[Record excerpts Boundary: Start]

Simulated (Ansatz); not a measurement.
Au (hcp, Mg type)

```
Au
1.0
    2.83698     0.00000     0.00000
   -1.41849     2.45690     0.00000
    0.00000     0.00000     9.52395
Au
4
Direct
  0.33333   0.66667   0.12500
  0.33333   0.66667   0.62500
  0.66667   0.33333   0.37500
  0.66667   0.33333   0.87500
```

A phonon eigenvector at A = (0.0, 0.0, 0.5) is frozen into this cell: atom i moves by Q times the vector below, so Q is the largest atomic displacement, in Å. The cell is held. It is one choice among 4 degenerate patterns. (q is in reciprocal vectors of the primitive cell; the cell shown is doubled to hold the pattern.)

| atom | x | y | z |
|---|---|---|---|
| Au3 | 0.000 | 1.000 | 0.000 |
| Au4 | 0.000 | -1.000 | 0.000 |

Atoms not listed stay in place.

[Record excerpts Boundary: End]

Work instruction: Take the lines from the first line of the records through the line holding "-1.000 | 0.000 |", both included, and please reproduce them exactly with nothing added.

Exercise answer:
Simulated (Ansatz); not a measurement.
Au (hcp, Mg type)

```
Au
1.0
    2.83698     0.00000     0.00000
   -1.41849     2.45690     0.00000
    0.00000     0.00000     9.52395
Au
4
Direct
  0.33333   0.66667   0.12500
  0.33333   0.66667   0.62500
  0.66667   0.33333   0.37500
  0.66667   0.33333   0.87500
```

A phonon eigenvector at A = (0.0, 0.0, 0.5) is frozen into this cell: atom i moves by Q times the vector below, so Q is the largest atomic displacement, in Å. The cell is held. It is one choice among 4 degenerate patterns. (q is in reciprocal vectors of the primitive cell; the cell shown is doubled to hold the pattern.)

| atom | x | y | z |
|---|---|---|---|
| Au3 | 0.000 | 1.000 | 0.000 |
| Au4 | 0.000 | -1.000 | 0.000 |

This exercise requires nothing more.